Material supplied ->
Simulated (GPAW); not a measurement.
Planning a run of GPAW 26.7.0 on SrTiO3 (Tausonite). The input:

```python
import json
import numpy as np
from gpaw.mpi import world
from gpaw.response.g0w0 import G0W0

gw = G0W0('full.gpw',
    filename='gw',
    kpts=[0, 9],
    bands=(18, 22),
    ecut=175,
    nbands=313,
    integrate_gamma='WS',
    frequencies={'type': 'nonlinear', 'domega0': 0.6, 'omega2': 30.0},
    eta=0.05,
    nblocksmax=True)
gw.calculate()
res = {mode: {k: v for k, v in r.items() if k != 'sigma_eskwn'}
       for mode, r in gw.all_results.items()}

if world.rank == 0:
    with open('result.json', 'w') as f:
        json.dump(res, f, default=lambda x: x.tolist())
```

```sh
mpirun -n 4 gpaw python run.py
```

Assignment -> Exact copies of every record above are required.

Task response ->
Simulated (GPAW); not a measurement.
Planning a run of GPAW 26.7.0 on SrTiO3 (Tausonite). The input:

```python
import json
import numpy as np
from gpaw.mpi import world
from gpaw.response.g0w0 import G0W0

gw = G0W0('full.gpw',
    filename='gw',
    kpts=[0, 9],
    bands=(18, 22),
    ecut=175,
    nbands=313,
    integrate_gamma='WS',
    frequencies={'type': 'nonlinear', 'domega0': 0.6, 'omega2': 30.0},
    eta=0.05,
    nblocksmax=True)
gw.calculate()
res = {mode: {k: v for k, v in r.items() if k != 'sigma_eskwn'}
       for mode, r in gw.all_results.items()}

if world.rank == 0:
    with open('result.json', 'w') as f:
        json.dump(res, f, default=lambda x: x.tolist())
```

```sh
mpirun -n 4 gpaw python run.py
```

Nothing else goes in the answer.